Action item. Using the records that appear below, write out exactly the lines from the one with "The run is started by" through the one with "Caveat: spin-orbit coupling", keeping both end lines.

Supplied entries: Begin

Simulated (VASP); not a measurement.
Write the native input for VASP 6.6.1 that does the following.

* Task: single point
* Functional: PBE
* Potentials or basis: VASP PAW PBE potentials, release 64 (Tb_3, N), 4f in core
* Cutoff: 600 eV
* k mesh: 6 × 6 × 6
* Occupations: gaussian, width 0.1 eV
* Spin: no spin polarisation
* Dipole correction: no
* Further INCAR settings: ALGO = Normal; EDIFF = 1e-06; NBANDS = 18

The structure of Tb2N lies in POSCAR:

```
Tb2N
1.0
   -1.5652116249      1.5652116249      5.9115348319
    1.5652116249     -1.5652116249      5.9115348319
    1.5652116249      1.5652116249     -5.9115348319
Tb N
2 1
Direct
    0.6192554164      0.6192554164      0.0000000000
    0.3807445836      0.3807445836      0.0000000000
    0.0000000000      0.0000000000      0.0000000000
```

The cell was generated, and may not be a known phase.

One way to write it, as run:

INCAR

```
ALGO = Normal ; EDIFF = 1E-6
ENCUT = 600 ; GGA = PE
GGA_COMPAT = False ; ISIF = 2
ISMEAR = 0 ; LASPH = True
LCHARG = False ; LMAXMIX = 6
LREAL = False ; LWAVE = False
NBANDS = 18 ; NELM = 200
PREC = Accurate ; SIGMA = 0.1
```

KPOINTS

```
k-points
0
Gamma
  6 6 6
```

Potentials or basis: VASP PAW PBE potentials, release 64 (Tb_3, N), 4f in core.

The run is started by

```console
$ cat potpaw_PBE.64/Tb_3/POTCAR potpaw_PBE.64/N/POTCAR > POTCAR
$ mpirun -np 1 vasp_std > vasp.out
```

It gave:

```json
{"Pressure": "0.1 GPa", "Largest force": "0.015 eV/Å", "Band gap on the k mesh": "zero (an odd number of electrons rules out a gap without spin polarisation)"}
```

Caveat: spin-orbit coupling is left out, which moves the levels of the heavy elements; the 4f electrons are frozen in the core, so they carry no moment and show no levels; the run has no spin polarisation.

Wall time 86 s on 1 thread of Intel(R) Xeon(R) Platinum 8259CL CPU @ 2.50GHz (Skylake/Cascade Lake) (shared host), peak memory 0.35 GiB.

Supplied entries: End

Solution.
The run is started by

```console
$ cat potpaw_PBE.64/Tb_3/POTCAR potpaw_PBE.64/N/POTCAR > POTCAR
$ mpirun -np 1 vasp_std > vasp.out
```

It gave:

```json
{"Pressure": "0.1 GPa", "Largest force": "0.015 eV/Å", "Band gap on the k mesh": "zero (an odd number of electrons rules out a gap without spin polarisation)"}
```

Caveat: spin-orbit coupling is left out, which moves the levels of the heavy elements; the 4f electrons are frozen in the core, so they carry no moment and show no levels; the run has no spin polarisation.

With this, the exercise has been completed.